**Given information**
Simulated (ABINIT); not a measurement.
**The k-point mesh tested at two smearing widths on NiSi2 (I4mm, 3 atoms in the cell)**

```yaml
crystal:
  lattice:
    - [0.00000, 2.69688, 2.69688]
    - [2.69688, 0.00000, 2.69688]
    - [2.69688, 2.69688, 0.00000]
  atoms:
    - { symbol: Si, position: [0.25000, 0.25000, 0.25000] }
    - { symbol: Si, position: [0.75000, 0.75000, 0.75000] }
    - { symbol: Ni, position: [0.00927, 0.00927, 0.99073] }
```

**Assignment**
An unaltered transcription of all the data above is needed.

**Exercise solution**
Simulated (ABINIT); not a measurement.
**The k-point mesh tested at two smearing widths on NiSi2 (I4mm, 3 atoms in the cell)**

```yaml
crystal:
  lattice:
    - [0.00000, 2.69688, 2.69688]
    - [2.69688, 0.00000, 2.69688]
    - [2.69688, 2.69688, 0.00000]
  atoms:
    - { symbol: Si, position: [0.25000, 0.25000, 0.25000] }
    - { symbol: Si, position: [0.75000, 0.75000, 0.75000] }
    - { symbol: Ni, position: [0.00927, 0.00927, 0.99073] }
```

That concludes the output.